**WORK ORDER:** Only an exact repetition of the entries counts as an answer.

──────────────────────────────

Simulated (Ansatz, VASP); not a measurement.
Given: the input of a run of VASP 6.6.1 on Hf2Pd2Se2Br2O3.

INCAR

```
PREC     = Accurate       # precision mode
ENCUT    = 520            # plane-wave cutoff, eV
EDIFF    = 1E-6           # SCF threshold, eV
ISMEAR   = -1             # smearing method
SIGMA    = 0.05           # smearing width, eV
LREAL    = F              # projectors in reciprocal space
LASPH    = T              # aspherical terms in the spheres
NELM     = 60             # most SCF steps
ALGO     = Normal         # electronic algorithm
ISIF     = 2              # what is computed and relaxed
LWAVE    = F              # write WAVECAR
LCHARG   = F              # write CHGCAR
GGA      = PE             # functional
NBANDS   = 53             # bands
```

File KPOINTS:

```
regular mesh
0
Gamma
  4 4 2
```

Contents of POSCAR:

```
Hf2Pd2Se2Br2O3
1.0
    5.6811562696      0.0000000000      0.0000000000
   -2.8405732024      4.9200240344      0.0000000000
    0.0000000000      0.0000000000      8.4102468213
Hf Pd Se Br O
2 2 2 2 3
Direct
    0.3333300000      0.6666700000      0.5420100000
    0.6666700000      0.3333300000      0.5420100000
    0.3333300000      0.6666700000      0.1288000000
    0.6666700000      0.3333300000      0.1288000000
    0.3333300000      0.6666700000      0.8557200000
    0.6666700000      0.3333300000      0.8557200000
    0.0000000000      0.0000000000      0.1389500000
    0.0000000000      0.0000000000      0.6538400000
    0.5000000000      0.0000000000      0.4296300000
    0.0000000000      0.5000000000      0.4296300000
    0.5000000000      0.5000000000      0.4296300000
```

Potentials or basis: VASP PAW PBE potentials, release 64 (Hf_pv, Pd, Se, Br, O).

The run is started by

──────────────────────────────

**ANSWER AREA:**
Simulated (Ansatz, VASP); not a measurement.
Given: the input of a run of VASP 6.6.1 on Hf2Pd2Se2Br2O3.

INCAR

```
PREC     = Accurate       # precision mode
ENCUT    = 520            # plane-wave cutoff, eV
EDIFF    = 1E-6           # SCF threshold, eV
ISMEAR   = -1             # smearing method
SIGMA    = 0.05           # smearing width, eV
LREAL    = F              # projectors in reciprocal space
LASPH    = T              # aspherical terms in the spheres
NELM     = 60             # most SCF steps
ALGO     = Normal         # electronic algorithm
ISIF     = 2              # what is computed and relaxed
LWAVE    = F              # write WAVECAR
LCHARG   = F              # write CHGCAR
GGA      = PE             # functional
NBANDS   = 53             # bands
```

File KPOINTS:

```
regular mesh
0
Gamma
  4 4 2
```

Contents of POSCAR:

```
Hf2Pd2Se2Br2O3
1.0
    5.6811562696      0.0000000000      0.0000000000
   -2.8405732024      4.9200240344      0.0000000000
    0.0000000000      0.0000000000      8.4102468213
Hf Pd Se Br O
2 2 2 2 3
Direct
    0.3333300000      0.6666700000      0.5420100000
    0.6666700000      0.3333300000      0.5420100000
    0.3333300000      0.6666700000      0.1288000000
    0.6666700000      0.3333300000      0.1288000000
    0.3333300000      0.6666700000      0.8557200000
    0.6666700000      0.3333300000      0.8557200000
    0.0000000000      0.0000000000      0.1389500000
    0.0000000000      0.0000000000      0.6538400000
    0.5000000000      0.0000000000      0.4296300000
    0.0000000000      0.5000000000      0.4296300000
    0.5000000000      0.5000000000      0.4296300000
```

Potentials or basis: VASP PAW PBE potentials, release 64 (Hf_pv, Pd, Se, Br, O).

The run is started by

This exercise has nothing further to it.